▶ WORK TASK:
The full data, repeated exactly, is the only answer needed.

────────────────

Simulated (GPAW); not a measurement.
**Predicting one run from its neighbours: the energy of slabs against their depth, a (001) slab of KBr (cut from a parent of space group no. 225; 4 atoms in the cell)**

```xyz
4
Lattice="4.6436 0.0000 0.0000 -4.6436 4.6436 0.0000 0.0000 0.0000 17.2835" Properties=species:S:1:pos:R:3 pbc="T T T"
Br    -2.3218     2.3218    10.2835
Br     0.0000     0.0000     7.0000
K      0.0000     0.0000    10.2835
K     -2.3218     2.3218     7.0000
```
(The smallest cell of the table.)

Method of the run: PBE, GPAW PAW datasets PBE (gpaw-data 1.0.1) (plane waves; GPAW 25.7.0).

────────────────

▶ YOUR SOLUTION:
Simulated (GPAW); not a measurement.
**Predicting one run from its neighbours: the energy of slabs against their depth, a (001) slab of KBr (cut from a parent of space group no. 225; 4 atoms in the cell)**

```xyz
4
Lattice="4.6436 0.0000 0.0000 -4.6436 4.6436 0.0000 0.0000 0.0000 17.2835" Properties=species:S:1:pos:R:3 pbc="T T T"
Br    -2.3218     2.3218    10.2835
Br     0.0000     0.0000     7.0000
K      0.0000     0.0000    10.2835
K     -2.3218     2.3218     7.0000
```
(The smallest cell of the table.)

Method of the run: PBE, GPAW PAW datasets PBE (gpaw-data 1.0.1) (plane waves; GPAW 25.7.0).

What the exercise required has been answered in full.